### Information provided

..............................

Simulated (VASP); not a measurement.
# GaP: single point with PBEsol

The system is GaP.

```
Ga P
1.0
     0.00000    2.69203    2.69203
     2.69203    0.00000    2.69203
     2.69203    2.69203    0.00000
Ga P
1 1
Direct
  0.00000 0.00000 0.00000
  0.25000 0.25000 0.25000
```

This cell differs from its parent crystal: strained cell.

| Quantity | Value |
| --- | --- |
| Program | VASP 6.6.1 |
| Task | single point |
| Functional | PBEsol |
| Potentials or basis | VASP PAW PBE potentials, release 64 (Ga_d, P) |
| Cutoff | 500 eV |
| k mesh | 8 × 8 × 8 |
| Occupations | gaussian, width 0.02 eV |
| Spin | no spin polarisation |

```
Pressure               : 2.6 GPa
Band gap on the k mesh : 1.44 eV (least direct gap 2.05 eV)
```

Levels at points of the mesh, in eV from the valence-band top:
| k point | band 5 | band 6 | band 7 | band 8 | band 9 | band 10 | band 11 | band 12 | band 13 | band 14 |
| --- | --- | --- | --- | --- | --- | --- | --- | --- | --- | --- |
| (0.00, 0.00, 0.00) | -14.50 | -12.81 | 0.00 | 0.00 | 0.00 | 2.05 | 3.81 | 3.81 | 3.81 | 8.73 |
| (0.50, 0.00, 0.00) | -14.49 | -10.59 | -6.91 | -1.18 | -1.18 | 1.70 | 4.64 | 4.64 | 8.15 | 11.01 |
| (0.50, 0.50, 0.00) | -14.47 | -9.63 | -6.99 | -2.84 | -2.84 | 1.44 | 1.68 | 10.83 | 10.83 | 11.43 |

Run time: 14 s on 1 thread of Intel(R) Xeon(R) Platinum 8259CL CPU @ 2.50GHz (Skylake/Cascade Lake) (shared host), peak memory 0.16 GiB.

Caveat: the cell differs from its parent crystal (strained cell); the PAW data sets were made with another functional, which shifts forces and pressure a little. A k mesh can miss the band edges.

..............................

### Work order
From the first line of the data above through the line containing "3.81 | 8.73 |", repeat each line exactly, and add nothing.

### Reply
Simulated (VASP); not a measurement.
# GaP: single point with PBEsol

The system is GaP.

```
Ga P
1.0
     0.00000    2.69203    2.69203
     2.69203    0.00000    2.69203
     2.69203    2.69203    0.00000
Ga P
1 1
Direct
  0.00000 0.00000 0.00000
  0.25000 0.25000 0.25000
```

This cell differs from its parent crystal: strained cell.

| Quantity | Value |
| --- | --- |
| Program | VASP 6.6.1 |
| Task | single point |
| Functional | PBEsol |
| Potentials or basis | VASP PAW PBE potentials, release 64 (Ga_d, P) |
| Cutoff | 500 eV |
| k mesh | 8 × 8 × 8 |
| Occupations | gaussian, width 0.02 eV |
| Spin | no spin polarisation |

```
Pressure               : 2.6 GPa
Band gap on the k mesh : 1.44 eV (least direct gap 2.05 eV)
```

Levels at points of the mesh, in eV from the valence-band top:
| k point | band 5 | band 6 | band 7 | band 8 | band 9 | band 10 | band 11 | band 12 | band 13 | band 14 |
| --- | --- | --- | --- | --- | --- | --- | --- | --- | --- | --- |
| (0.00, 0.00, 0.00) | -14.50 | -12.81 | 0.00 | 0.00 | 0.00 | 2.05 | 3.81 | 3.81 | 3.81 | 8.73 |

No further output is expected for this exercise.